**Work order:** Would you print the whole listing again, exactly?

=== Given records ===
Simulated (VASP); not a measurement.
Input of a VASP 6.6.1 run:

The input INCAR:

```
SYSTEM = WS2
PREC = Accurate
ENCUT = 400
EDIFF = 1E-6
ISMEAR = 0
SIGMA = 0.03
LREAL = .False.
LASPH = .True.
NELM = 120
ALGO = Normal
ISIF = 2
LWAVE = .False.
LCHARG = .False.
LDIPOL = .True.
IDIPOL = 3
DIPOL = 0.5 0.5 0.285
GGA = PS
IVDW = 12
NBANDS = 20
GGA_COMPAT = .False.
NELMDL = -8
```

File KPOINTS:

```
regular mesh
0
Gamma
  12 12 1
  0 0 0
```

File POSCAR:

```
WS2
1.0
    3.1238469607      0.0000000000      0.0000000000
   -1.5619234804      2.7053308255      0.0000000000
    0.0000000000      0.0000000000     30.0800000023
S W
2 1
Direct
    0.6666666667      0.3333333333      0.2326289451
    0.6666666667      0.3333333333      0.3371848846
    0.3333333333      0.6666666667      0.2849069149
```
===

**Exercise output:**
Simulated (VASP); not a measurement.
Input of a VASP 6.6.1 run:

The input INCAR:

```
SYSTEM = WS2
PREC = Accurate
ENCUT = 400
EDIFF = 1E-6
ISMEAR = 0
SIGMA = 0.03
LREAL = .False.
LASPH = .True.
NELM = 120
ALGO = Normal
ISIF = 2
LWAVE = .False.
LCHARG = .False.
LDIPOL = .True.
IDIPOL = 3
DIPOL = 0.5 0.5 0.285
GGA = PS
IVDW = 12
NBANDS = 20
GGA_COMPAT = .False.
NELMDL = -8
```

File KPOINTS:

```
regular mesh
0
Gamma
  12 12 1
  0 0 0
```

File POSCAR:

```
WS2
1.0
    3.1238469607      0.0000000000      0.0000000000
   -1.5619234804      2.7053308255      0.0000000000
    0.0000000000      0.0000000000     30.0800000023
S W
2 1
Direct
    0.6666666667      0.3333333333      0.2326289451
    0.6666666667      0.3333333333      0.3371848846
    0.3333333333      0.6666666667      0.2849069149
```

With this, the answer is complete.